# [SUPPLIED DATA]
..........
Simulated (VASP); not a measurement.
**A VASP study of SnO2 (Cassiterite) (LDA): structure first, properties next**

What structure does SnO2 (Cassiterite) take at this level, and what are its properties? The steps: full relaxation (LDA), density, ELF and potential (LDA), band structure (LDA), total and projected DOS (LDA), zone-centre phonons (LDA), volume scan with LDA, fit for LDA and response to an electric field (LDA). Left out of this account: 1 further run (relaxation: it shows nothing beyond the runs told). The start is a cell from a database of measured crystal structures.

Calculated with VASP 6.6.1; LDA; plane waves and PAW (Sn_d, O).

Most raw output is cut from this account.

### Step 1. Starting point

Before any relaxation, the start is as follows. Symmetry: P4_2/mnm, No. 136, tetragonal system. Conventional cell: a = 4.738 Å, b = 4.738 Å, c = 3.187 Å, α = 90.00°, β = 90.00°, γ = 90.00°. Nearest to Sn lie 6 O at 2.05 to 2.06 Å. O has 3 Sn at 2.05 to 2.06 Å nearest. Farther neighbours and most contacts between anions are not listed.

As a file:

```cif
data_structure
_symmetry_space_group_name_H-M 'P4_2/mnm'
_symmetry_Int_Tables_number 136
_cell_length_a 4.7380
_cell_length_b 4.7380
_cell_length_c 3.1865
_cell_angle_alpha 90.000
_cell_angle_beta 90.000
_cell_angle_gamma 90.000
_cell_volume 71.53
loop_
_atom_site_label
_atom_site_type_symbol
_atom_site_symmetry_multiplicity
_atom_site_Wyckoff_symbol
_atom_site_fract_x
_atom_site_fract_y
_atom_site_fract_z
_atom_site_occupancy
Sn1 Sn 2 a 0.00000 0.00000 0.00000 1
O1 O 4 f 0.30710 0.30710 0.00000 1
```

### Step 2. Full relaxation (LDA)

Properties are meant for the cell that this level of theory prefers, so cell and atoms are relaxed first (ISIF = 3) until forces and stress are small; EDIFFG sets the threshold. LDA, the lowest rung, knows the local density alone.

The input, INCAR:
..........

# [WORK ITEM]
Beginning of the records through the line with "first, properties next**": return that span exactly and stop there.

# [RESPONSE]
Simulated (VASP); not a measurement.
**A VASP study of SnO2 (Cassiterite) (LDA): structure first, properties next**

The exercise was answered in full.